Work item:
Write out, precisely and in full, each line of the material.

Listed records:
============

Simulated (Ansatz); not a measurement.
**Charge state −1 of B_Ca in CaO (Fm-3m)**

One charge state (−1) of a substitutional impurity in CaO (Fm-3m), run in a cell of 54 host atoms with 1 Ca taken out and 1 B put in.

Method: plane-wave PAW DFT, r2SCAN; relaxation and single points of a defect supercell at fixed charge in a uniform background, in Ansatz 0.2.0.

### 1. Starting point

============

Task result:
Simulated (Ansatz); not a measurement.
**Charge state −1 of B_Ca in CaO (Fm-3m)**

One charge state (−1) of a substitutional impurity in CaO (Fm-3m), run in a cell of 54 host atoms with 1 Ca taken out and 1 B put in.

Method: plane-wave PAW DFT, r2SCAN; relaxation and single points of a defect supercell at fixed charge in a uniform background, in Ansatz 0.2.0.

### 1. Starting point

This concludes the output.